** Activity **
Please retype the records below exactly, from the first line down to and including the line with "Runs on BaGa2H2.".

** Supplied entries **
Content starts
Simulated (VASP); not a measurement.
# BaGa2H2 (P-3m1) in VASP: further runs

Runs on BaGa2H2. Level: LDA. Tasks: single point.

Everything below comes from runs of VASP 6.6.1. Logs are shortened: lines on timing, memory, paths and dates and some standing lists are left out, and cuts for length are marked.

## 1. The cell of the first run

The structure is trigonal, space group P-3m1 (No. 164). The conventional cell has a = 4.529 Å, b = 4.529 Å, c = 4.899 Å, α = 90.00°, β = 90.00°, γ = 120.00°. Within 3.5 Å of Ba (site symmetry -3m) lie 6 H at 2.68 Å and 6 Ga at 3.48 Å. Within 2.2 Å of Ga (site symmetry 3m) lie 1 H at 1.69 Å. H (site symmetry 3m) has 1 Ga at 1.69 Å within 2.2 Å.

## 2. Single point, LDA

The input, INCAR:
Content ends

** Your solution **
Simulated (VASP); not a measurement.
# BaGa2H2 (P-3m1) in VASP: further runs

Runs on BaGa2H2. Level: LDA. Tasks: single point.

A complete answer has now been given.